*Record set*:

::::

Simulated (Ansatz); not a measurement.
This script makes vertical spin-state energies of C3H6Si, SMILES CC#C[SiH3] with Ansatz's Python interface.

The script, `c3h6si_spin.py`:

::::

*Required action*: Set down exactly the lines from the opening line of the material through the line in which "This script makes" occurs, both included, and no other lines.

*Expected answer*:
Simulated (Ansatz); not a measurement.
This script makes vertical spin-state energies of C3H6Si, SMILES CC#C[SiH3] with Ansatz's Python interface.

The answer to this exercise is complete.